__Action item__
Below this line is a set of entries; quote exactly the lines from the line that contains "basis | 1.60 |" to the line that contains "basis | 1.50 |", both lines included.

++++ Data for analysis

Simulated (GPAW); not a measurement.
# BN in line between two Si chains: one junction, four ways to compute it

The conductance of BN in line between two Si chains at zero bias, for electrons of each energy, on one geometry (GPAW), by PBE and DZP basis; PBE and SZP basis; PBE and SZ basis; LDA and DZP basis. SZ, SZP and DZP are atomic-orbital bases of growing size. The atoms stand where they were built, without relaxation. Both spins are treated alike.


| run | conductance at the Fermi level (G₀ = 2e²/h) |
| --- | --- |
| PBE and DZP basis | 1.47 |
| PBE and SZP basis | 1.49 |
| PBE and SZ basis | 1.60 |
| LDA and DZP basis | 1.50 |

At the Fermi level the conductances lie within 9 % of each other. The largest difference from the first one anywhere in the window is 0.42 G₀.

++++++++

__Response area__
| PBE and SZ basis | 1.60 |
| LDA and DZP basis | 1.50 |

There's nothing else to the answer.